** Opening DATA RECORDS block **

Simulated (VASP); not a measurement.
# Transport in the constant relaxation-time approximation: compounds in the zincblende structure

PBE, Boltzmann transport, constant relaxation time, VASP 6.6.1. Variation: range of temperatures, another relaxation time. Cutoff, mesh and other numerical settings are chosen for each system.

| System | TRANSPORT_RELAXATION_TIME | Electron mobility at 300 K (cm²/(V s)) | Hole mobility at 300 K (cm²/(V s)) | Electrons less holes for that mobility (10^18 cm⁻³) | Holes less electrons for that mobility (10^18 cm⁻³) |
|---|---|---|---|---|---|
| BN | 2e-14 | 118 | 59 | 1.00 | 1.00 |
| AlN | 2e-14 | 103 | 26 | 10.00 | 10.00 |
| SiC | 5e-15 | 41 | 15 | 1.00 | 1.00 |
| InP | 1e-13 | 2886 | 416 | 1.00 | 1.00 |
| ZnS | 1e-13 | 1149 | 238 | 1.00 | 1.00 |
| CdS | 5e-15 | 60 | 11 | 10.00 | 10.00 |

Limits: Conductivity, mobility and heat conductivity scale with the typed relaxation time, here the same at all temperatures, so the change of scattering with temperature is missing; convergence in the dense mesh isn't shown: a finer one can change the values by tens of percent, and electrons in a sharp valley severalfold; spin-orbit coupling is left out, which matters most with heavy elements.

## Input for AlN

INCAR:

** Closing DATA RECORDS block **

WORK REQUEST
Above are the entries. Copy exactly the part that opens with the line containing "electrons for that mobility (10^18 cm⁻³) |" and closes with the line containing "## Input for AlN", and no more.

RESULT
| System | TRANSPORT_RELAXATION_TIME | Electron mobility at 300 K (cm²/(V s)) | Hole mobility at 300 K (cm²/(V s)) | Electrons less holes for that mobility (10^18 cm⁻³) | Holes less electrons for that mobility (10^18 cm⁻³) |
|---|---|---|---|---|---|
| BN | 2e-14 | 118 | 59 | 1.00 | 1.00 |
| AlN | 2e-14 | 103 | 26 | 10.00 | 10.00 |
| SiC | 5e-15 | 41 | 15 | 1.00 | 1.00 |
| InP | 1e-13 | 2886 | 416 | 1.00 | 1.00 |
| ZnS | 1e-13 | 1149 | 238 | 1.00 | 1.00 |
| CdS | 5e-15 | 60 | 11 | 10.00 | 10.00 |

Limits: Conductivity, mobility and heat conductivity scale with the typed relaxation time, here the same at all temperatures, so the change of scattering with temperature is missing; convergence in the dense mesh isn't shown: a finer one can change the values by tens of percent, and electrons in a sharp valley severalfold; spin-orbit coupling is left out, which matters most with heavy elements.

## Input for AlN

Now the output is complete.